***

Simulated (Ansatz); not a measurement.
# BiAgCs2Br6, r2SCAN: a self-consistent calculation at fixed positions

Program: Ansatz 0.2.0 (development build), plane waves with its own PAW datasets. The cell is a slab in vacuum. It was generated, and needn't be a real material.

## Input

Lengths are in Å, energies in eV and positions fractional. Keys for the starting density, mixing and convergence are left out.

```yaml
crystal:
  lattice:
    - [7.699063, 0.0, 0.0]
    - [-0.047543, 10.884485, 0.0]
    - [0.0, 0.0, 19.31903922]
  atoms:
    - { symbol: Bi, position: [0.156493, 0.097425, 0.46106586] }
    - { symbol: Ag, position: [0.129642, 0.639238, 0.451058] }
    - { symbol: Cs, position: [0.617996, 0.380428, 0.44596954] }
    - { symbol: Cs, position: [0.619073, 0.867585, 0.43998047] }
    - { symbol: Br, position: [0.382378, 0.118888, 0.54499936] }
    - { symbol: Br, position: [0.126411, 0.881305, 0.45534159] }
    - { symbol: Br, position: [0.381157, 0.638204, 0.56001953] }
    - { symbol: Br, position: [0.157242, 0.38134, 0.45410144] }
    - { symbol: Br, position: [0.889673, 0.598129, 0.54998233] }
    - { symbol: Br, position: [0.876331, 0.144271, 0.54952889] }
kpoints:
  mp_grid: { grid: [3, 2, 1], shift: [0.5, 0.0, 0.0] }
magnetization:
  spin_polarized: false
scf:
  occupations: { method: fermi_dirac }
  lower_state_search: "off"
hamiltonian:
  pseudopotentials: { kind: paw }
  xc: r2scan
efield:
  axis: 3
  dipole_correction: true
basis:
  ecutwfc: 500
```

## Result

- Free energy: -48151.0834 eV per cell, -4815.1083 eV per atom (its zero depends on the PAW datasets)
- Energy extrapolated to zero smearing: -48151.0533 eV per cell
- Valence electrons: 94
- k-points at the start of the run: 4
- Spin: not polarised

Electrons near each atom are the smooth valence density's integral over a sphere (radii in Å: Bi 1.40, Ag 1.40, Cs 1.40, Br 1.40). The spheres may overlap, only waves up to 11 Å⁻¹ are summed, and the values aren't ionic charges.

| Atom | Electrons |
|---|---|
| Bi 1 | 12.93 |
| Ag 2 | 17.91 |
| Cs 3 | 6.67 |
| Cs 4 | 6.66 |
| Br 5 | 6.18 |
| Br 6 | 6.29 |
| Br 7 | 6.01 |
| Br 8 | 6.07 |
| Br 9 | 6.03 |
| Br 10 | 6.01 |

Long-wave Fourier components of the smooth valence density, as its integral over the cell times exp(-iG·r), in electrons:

***

(WORK ITEM): When copying the data above, please keep exactly the lines from its first line through the line with "- Spin: not polarised", both ends included, and drop the rest.

(PROBLEM SOLUTION):
Simulated (Ansatz); not a measurement.
# BiAgCs2Br6, r2SCAN: a self-consistent calculation at fixed positions

Program: Ansatz 0.2.0 (development build), plane waves with its own PAW datasets. The cell is a slab in vacuum. It was generated, and needn't be a real material.

## Input

Lengths are in Å, energies in eV and positions fractional. Keys for the starting density, mixing and convergence are left out.

```yaml
crystal:
  lattice:
    - [7.699063, 0.0, 0.0]
    - [-0.047543, 10.884485, 0.0]
    - [0.0, 0.0, 19.31903922]
  atoms:
    - { symbol: Bi, position: [0.156493, 0.097425, 0.46106586] }
    - { symbol: Ag, position: [0.129642, 0.639238, 0.451058] }
    - { symbol: Cs, position: [0.617996, 0.380428, 0.44596954] }
    - { symbol: Cs, position: [0.619073, 0.867585, 0.43998047] }
    - { symbol: Br, position: [0.382378, 0.118888, 0.54499936] }
    - { symbol: Br, position: [0.126411, 0.881305, 0.45534159] }
    - { symbol: Br, position: [0.381157, 0.638204, 0.56001953] }
    - { symbol: Br, position: [0.157242, 0.38134, 0.45410144] }
    - { symbol: Br, position: [0.889673, 0.598129, 0.54998233] }
    - { symbol: Br, position: [0.876331, 0.144271, 0.54952889] }
kpoints:
  mp_grid: { grid: [3, 2, 1], shift: [0.5, 0.0, 0.0] }
magnetization:
  spin_polarized: false
scf:
  occupations: { method: fermi_dirac }
  lower_state_search: "off"
hamiltonian:
  pseudopotentials: { kind: paw }
  xc: r2scan
efield:
  axis: 3
  dipole_correction: true
basis:
  ecutwfc: 500
```

## Result

- Free energy: -48151.0834 eV per cell, -4815.1083 eV per atom (its zero depends on the PAW datasets)
- Energy extrapolated to zero smearing: -48151.0533 eV per cell
- Valence electrons: 94
- k-points at the start of the run: 4
- Spin: not polarised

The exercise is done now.